Work instruction:
Produce an exact transcript of all the records.

─── Listed entries ───
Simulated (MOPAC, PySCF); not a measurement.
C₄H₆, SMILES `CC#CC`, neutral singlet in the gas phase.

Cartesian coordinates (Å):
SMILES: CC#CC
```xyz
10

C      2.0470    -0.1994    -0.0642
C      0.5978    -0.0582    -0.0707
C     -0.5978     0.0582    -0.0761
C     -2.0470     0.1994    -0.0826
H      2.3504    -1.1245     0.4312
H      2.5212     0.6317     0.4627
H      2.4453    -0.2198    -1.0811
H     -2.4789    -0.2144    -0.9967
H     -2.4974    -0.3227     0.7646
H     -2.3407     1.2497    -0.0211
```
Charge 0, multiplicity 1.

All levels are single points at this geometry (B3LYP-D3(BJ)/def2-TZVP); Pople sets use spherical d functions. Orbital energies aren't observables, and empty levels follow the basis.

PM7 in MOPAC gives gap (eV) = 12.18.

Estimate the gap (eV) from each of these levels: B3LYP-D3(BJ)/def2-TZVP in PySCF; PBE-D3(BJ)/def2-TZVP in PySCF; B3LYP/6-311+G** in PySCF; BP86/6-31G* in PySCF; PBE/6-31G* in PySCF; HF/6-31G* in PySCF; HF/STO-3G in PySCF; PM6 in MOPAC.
───

Exercise response:
Simulated (MOPAC, PySCF); not a measurement.
C₄H₆, SMILES `CC#CC`, neutral singlet in the gas phase.

Cartesian coordinates (Å):
SMILES: CC#CC
```xyz
10

C      2.0470    -0.1994    -0.0642
C      0.5978    -0.0582    -0.0707
C     -0.5978     0.0582    -0.0761
C     -2.0470     0.1994    -0.0826
H      2.3504    -1.1245     0.4312
H      2.5212     0.6317     0.4627
H      2.4453    -0.2198    -1.0811
H     -2.4789    -0.2144    -0.9967
H     -2.4974    -0.3227     0.7646
H     -2.3407     1.2497    -0.0211
```
Charge 0, multiplicity 1.

All levels are single points at this geometry (B3LYP-D3(BJ)/def2-TZVP); Pople sets use spherical d functions. Orbital energies aren't observables, and empty levels follow the basis.

PM7 in MOPAC gives gap (eV) = 12.18.

Estimate the gap (eV) from each of these levels: B3LYP-D3(BJ)/def2-TZVP in PySCF; PBE-D3(BJ)/def2-TZVP in PySCF; B3LYP/6-311+G** in PySCF; BP86/6-31G* in PySCF; PBE/6-31G* in PySCF; HF/6-31G* in PySCF; HF/STO-3G in PySCF; PM6 in MOPAC.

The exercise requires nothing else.